◇ ◇ ◇ ◇

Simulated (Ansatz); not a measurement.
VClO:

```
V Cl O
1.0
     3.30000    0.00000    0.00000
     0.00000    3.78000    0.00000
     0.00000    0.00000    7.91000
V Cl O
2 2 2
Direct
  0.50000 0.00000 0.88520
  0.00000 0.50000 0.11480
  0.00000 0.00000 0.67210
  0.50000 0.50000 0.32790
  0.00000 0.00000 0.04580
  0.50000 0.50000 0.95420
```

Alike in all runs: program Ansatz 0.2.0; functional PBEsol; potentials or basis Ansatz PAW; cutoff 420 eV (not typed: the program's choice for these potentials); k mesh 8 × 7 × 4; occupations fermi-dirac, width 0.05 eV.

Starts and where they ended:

◇ ◇ ◇ ◇

▶ [REQUIREMENT]:
Your output should consist solely of the lines from the beginning of the entries through the line containing "Alike in all", reproduced exactly.

▶ [RESPONSE]:
Simulated (Ansatz); not a measurement.
VClO:

```
V Cl O
1.0
     3.30000    0.00000    0.00000
     0.00000    3.78000    0.00000
     0.00000    0.00000    7.91000
V Cl O
2 2 2
Direct
  0.50000 0.00000 0.88520
  0.00000 0.50000 0.11480
  0.00000 0.00000 0.67210
  0.50000 0.50000 0.32790
  0.00000 0.00000 0.04580
  0.50000 0.50000 0.95420
```

Alike in all runs: program Ansatz 0.2.0; functional PBEsol; potentials or basis Ansatz PAW; cutoff 420 eV (not typed: the program's choice for these potentials); k mesh 8 × 7 × 4; occupations fermi-dirac, width 0.05 eV.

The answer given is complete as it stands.